### Data section
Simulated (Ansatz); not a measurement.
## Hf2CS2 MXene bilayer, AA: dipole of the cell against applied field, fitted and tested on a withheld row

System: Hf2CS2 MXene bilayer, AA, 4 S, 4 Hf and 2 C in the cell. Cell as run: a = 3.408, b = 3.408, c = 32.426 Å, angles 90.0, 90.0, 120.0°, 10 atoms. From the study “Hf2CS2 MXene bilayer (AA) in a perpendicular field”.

### Work instruction
Would you copy out each record precisely as it stands?

### Result
Simulated (Ansatz); not a measurement.
## Hf2CS2 MXene bilayer, AA: dipole of the cell against applied field, fitted and tested on a withheld row

System: Hf2CS2 MXene bilayer, AA, 4 S, 4 Hf and 2 C in the cell. Cell as run: a = 3.408, b = 3.408, c = 32.426 Å, angles 90.0, 90.0, 120.0°, 10 atoms. From the study “Hf2CS2 MXene bilayer (AA) in a perpendicular field”.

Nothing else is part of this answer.